● **REQUIREMENT**: The entries below must be repeated exactly. None may be skipped.

────────────────────────────────────────
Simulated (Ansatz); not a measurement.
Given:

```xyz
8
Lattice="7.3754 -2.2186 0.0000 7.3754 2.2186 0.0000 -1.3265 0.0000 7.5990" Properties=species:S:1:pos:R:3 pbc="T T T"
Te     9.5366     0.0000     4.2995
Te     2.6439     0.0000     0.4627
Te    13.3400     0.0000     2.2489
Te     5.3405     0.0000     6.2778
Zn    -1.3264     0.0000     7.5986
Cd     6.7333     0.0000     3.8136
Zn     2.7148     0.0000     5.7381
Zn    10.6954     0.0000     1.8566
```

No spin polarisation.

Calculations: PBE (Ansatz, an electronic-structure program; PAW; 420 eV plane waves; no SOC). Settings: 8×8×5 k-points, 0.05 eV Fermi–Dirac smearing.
────────────────────────────────────────

● **EXERCISE RESPONSE**:
Simulated (Ansatz); not a measurement.
Given:

```xyz
8
Lattice="7.3754 -2.2186 0.0000 7.3754 2.2186 0.0000 -1.3265 0.0000 7.5990" Properties=species:S:1:pos:R:3 pbc="T T T"
Te     9.5366     0.0000     4.2995
Te     2.6439     0.0000     0.4627
Te    13.3400     0.0000     2.2489
Te     5.3405     0.0000     6.2778
Zn    -1.3264     0.0000     7.5986
Cd     6.7333     0.0000     3.8136
Zn     2.7148     0.0000     5.7381
Zn    10.6954     0.0000     1.8566
```

No spin polarisation.

Calculations: PBE (Ansatz, an electronic-structure program; PAW; 420 eV plane waves; no SOC). Settings: 8×8×5 k-points, 0.05 eV Fermi–Dirac smearing.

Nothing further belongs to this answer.